▶ [Work task] Up to and including the line that contains "### Step 5.", repeat each line of the data exactly, starting from the first.

▶ [Dataset]
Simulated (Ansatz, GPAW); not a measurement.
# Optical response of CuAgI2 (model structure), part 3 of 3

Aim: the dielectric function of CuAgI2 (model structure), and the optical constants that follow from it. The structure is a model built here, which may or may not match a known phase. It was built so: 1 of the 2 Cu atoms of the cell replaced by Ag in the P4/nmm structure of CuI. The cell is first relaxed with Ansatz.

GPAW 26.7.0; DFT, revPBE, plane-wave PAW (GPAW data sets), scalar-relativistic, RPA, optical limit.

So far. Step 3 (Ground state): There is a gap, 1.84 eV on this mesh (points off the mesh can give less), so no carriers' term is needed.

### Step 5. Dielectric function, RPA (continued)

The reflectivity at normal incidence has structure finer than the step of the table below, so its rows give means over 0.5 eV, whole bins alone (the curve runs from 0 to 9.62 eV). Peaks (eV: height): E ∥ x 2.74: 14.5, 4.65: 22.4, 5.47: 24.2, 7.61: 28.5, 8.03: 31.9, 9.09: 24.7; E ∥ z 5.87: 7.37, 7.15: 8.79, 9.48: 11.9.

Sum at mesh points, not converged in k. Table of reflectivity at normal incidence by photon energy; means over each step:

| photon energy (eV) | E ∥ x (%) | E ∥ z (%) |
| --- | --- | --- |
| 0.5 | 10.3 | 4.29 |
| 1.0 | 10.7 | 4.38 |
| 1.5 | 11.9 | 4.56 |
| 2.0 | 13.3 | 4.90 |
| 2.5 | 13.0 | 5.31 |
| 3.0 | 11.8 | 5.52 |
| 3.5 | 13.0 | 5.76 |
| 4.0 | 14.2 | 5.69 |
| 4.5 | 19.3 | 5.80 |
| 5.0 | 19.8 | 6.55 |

▶ [Your solution]
Simulated (Ansatz, GPAW); not a measurement.
# Optical response of CuAgI2 (model structure), part 3 of 3

Aim: the dielectric function of CuAgI2 (model structure), and the optical constants that follow from it. The structure is a model built here, which may or may not match a known phase. It was built so: 1 of the 2 Cu atoms of the cell replaced by Ag in the P4/nmm structure of CuI. The cell is first relaxed with Ansatz.

GPAW 26.7.0; DFT, revPBE, plane-wave PAW (GPAW data sets), scalar-relativistic, RPA, optical limit.

So far. Step 3 (Ground state): There is a gap, 1.84 eV on this mesh (points off the mesh can give less), so no carriers' term is needed.

### Step 5. Dielectric function, RPA (continued)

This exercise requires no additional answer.